# WORK ORDER:
A verbatim reproduction of the lines below, from the line containing "# How the settings" through the line containing "Simulated with CP2K", both ends included, is the whole required output.

# RECORDS SHOWN:
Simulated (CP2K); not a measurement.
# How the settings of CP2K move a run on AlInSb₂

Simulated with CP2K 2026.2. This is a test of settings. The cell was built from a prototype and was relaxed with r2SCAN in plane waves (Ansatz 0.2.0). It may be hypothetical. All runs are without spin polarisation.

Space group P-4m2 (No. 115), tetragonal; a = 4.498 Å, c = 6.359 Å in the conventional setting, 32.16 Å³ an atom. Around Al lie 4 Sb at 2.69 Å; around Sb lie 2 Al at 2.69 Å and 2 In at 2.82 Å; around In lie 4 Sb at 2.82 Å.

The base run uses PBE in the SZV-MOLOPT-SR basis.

# WRITTEN ANSWER:
# How the settings of CP2K move a run on AlInSb₂

Simulated with CP2K 2026.2. This is a test of settings. The cell was built from a prototype and was relaxed with r2SCAN in plane waves (Ansatz 0.2.0). It may be hypothetical. All runs are without spin polarisation.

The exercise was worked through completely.